....
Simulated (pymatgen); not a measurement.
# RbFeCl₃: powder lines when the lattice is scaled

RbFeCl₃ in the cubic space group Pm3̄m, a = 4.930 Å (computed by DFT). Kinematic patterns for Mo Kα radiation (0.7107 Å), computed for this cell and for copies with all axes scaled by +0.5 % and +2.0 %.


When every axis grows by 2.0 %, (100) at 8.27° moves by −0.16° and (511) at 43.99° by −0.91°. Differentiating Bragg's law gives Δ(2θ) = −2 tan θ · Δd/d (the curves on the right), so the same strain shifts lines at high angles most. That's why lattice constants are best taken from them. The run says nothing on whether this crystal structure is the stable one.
....

Work request. Write out all of the records above exactly as they appear.

Exercise result.
Simulated (pymatgen); not a measurement.
# RbFeCl₃: powder lines when the lattice is scaled

RbFeCl₃ in the cubic space group Pm3̄m, a = 4.930 Å (computed by DFT). Kinematic patterns for Mo Kα radiation (0.7107 Å), computed for this cell and for copies with all axes scaled by +0.5 % and +2.0 %.


When every axis grows by 2.0 %, (100) at 8.27° moves by −0.16° and (511) at 43.99° by −0.91°. Differentiating Bragg's law gives Δ(2θ) = −2 tan θ · Δd/d (the curves on the right), so the same strain shifts lines at high angles most. That's why lattice constants are best taken from them. The run says nothing on whether this crystal structure is the stable one.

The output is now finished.